__WORK TASK__.
What is needed is an exact printout of all the data.

-- Opening Marker --

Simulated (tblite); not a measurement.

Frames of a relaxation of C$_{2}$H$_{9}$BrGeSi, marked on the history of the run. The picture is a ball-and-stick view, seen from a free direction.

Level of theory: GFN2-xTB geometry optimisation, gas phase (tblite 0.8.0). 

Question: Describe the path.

-- Closing Marker --

__TASK RESPONSE__.
Simulated (tblite); not a measurement.

Frames of a relaxation of C$_{2}$H$_{9}$BrGeSi, marked on the history of the run. The picture is a ball-and-stick view, seen from a free direction.

Level of theory: GFN2-xTB geometry optimisation, gas phase (tblite 0.8.0). 

Question: Describe the path.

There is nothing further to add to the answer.